### EXERCISE
Starting at the first line of the entries below, output every line exactly, up to and including the line with "The species is".

####################

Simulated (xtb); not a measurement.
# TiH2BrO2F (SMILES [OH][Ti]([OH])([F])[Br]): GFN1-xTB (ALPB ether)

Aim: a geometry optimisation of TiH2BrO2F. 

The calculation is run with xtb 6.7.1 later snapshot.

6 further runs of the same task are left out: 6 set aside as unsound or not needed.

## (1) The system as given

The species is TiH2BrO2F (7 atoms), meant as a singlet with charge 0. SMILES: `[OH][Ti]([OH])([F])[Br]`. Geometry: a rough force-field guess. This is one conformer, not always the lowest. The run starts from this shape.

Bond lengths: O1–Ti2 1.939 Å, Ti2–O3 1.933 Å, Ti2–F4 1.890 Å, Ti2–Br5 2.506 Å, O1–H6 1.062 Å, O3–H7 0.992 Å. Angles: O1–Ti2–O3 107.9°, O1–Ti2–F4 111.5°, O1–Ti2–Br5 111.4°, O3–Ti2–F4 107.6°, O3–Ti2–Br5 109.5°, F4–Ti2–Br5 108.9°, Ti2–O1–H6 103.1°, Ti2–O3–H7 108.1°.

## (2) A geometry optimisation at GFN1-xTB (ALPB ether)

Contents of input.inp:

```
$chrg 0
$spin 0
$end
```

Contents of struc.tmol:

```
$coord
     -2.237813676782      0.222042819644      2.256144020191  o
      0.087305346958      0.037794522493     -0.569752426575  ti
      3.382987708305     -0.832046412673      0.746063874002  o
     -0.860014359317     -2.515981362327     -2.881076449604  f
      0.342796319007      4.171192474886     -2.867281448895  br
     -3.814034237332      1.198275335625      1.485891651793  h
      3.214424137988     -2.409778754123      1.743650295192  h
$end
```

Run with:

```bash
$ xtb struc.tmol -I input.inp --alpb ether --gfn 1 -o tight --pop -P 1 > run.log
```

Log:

####################

### ANSWER AREA
Simulated (xtb); not a measurement.
# TiH2BrO2F (SMILES [OH][Ti]([OH])([F])[Br]): GFN1-xTB (ALPB ether)

Aim: a geometry optimisation of TiH2BrO2F. 

The calculation is run with xtb 6.7.1 later snapshot.

6 further runs of the same task are left out: 6 set aside as unsound or not needed.

## (1) The system as given

The species is TiH2BrO2F (7 atoms), meant as a singlet with charge 0. SMILES: `[OH][Ti]([OH])([F])[Br]`. Geometry: a rough force-field guess. This is one conformer, not always the lowest. The run starts from this shape.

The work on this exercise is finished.